* **INFORMATION PROVIDED**:
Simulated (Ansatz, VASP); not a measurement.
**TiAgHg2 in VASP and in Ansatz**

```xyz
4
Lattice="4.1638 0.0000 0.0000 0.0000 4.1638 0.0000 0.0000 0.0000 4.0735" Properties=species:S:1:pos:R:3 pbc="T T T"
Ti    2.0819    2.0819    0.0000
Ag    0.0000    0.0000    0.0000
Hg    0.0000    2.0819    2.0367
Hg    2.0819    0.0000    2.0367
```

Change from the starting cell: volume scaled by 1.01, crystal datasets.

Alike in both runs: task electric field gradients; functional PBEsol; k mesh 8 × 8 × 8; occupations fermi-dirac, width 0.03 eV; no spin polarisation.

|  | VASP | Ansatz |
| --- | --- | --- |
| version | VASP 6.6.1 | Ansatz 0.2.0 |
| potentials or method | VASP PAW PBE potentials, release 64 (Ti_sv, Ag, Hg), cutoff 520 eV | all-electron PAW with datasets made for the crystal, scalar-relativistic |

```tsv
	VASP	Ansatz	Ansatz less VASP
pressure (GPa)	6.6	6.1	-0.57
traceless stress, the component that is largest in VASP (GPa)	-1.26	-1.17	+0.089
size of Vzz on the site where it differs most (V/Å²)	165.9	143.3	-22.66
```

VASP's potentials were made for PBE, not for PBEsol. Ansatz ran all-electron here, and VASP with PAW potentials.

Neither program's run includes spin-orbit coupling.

* **WORK REQUEST**: In the listing above, reproduce the first line and each one after it through the line that contains "VASP's potentials were".

* **REPLY**:
Simulated (Ansatz, VASP); not a measurement.
**TiAgHg2 in VASP and in Ansatz**

```xyz
4
Lattice="4.1638 0.0000 0.0000 0.0000 4.1638 0.0000 0.0000 0.0000 4.0735" Properties=species:S:1:pos:R:3 pbc="T T T"
Ti    2.0819    2.0819    0.0000
Ag    0.0000    0.0000    0.0000
Hg    0.0000    2.0819    2.0367
Hg    2.0819    0.0000    2.0367
```

Change from the starting cell: volume scaled by 1.01, crystal datasets.

Alike in both runs: task electric field gradients; functional PBEsol; k mesh 8 × 8 × 8; occupations fermi-dirac, width 0.03 eV; no spin polarisation.

|  | VASP | Ansatz |
| --- | --- | --- |
| version | VASP 6.6.1 | Ansatz 0.2.0 |
| potentials or method | VASP PAW PBE potentials, release 64 (Ti_sv, Ag, Hg), cutoff 520 eV | all-electron PAW with datasets made for the crystal, scalar-relativistic |

```tsv
	VASP	Ansatz	Ansatz less VASP
pressure (GPa)	6.6	6.1	-0.57
traceless stress, the component that is largest in VASP (GPa)	-1.26	-1.17	+0.089
size of Vzz on the site where it differs most (V/Å²)	165.9	143.3	-22.66
```

VASP's potentials were made for PBE, not for PBEsol. Ansatz ran all-electron here, and VASP with PAW potentials.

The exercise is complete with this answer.